WORK INSTRUCTION. Output all records exactly.

DATASET EXCERPTS.
━━━━

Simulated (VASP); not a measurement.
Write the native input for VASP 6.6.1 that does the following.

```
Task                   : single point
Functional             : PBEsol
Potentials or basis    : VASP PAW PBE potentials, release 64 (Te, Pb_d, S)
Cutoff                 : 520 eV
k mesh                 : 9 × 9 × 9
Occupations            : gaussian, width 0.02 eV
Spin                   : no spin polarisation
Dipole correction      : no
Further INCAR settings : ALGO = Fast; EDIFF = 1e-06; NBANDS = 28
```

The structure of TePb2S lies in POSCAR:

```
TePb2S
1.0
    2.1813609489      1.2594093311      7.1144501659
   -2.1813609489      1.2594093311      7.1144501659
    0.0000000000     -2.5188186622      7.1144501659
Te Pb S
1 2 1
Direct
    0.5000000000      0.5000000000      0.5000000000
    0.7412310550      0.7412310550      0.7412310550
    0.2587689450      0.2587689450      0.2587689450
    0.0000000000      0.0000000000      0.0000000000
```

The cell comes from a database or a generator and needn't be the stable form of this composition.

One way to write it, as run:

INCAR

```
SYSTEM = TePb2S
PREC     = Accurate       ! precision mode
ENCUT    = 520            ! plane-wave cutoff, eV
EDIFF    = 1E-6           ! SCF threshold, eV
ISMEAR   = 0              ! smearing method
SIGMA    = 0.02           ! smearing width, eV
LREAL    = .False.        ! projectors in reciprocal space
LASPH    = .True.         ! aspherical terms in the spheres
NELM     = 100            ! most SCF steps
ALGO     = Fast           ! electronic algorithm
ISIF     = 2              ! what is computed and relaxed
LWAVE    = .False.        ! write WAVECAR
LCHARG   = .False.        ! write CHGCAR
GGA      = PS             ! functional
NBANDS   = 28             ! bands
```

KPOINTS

━━━━

WORKED SOLUTION.
Simulated (VASP); not a measurement.
Write the native input for VASP 6.6.1 that does the following.

```
Task                   : single point
Functional             : PBEsol
Potentials or basis    : VASP PAW PBE potentials, release 64 (Te, Pb_d, S)
Cutoff                 : 520 eV
k mesh                 : 9 × 9 × 9
Occupations            : gaussian, width 0.02 eV
Spin                   : no spin polarisation
Dipole correction      : no
Further INCAR settings : ALGO = Fast; EDIFF = 1e-06; NBANDS = 28
```

The structure of TePb2S lies in POSCAR:

```
TePb2S
1.0
    2.1813609489      1.2594093311      7.1144501659
   -2.1813609489      1.2594093311      7.1144501659
    0.0000000000     -2.5188186622      7.1144501659
Te Pb S
1 2 1
Direct
    0.5000000000      0.5000000000      0.5000000000
    0.7412310550      0.7412310550      0.7412310550
    0.2587689450      0.2587689450      0.2587689450
    0.0000000000      0.0000000000      0.0000000000
```

The cell comes from a database or a generator and needn't be the stable form of this composition.

One way to write it, as run:

INCAR

```
SYSTEM = TePb2S
PREC     = Accurate       ! precision mode
ENCUT    = 520            ! plane-wave cutoff, eV
EDIFF    = 1E-6           ! SCF threshold, eV
ISMEAR   = 0              ! smearing method
SIGMA    = 0.02           ! smearing width, eV
LREAL    = .False.        ! projectors in reciprocal space
LASPH    = .True.         ! aspherical terms in the spheres
NELM     = 100            ! most SCF steps
ALGO     = Fast           ! electronic algorithm
ISIF     = 2              ! what is computed and relaxed
LWAVE    = .False.        ! write WAVECAR
LCHARG   = .False.        ! write CHGCAR
GGA      = PS             ! functional
NBANDS   = 28             ! bands
```

KPOINTS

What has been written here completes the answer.